======== GIVEN RECORDS
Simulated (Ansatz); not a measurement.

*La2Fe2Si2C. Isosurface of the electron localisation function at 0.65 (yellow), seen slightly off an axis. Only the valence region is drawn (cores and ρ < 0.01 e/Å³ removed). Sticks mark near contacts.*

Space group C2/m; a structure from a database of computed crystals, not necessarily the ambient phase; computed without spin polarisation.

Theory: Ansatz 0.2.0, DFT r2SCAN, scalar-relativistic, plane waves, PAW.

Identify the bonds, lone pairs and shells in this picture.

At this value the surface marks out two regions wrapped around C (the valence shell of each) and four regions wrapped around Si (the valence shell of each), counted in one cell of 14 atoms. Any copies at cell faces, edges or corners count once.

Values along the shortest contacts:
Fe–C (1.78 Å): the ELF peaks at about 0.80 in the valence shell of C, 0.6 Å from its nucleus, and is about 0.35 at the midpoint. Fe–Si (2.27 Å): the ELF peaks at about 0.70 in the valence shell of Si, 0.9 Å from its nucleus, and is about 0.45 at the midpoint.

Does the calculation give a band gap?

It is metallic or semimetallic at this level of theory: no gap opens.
================

Repeat exactly the lines of the data from the first one through the line with "Does the calculation give a band gap?", both of them included.

**REPLY**:
Simulated (Ansatz); not a measurement.

*La2Fe2Si2C. Isosurface of the electron localisation function at 0.65 (yellow), seen slightly off an axis. Only the valence region is drawn (cores and ρ < 0.01 e/Å³ removed). Sticks mark near contacts.*

Space group C2/m; a structure from a database of computed crystals, not necessarily the ambient phase; computed without spin polarisation.

Theory: Ansatz 0.2.0, DFT r2SCAN, scalar-relativistic, plane waves, PAW.

Identify the bonds, lone pairs and shells in this picture.

At this value the surface marks out two regions wrapped around C (the valence shell of each) and four regions wrapped around Si (the valence shell of each), counted in one cell of 14 atoms. Any copies at cell faces, edges or corners count once.

Values along the shortest contacts:
Fe–C (1.78 Å): the ELF peaks at about 0.80 in the valence shell of C, 0.6 Å from its nucleus, and is about 0.35 at the midpoint. Fe–Si (2.27 Å): the ELF peaks at about 0.70 in the valence shell of Si, 0.9 Å from its nucleus, and is about 0.45 at the midpoint.

Does the calculation give a band gap?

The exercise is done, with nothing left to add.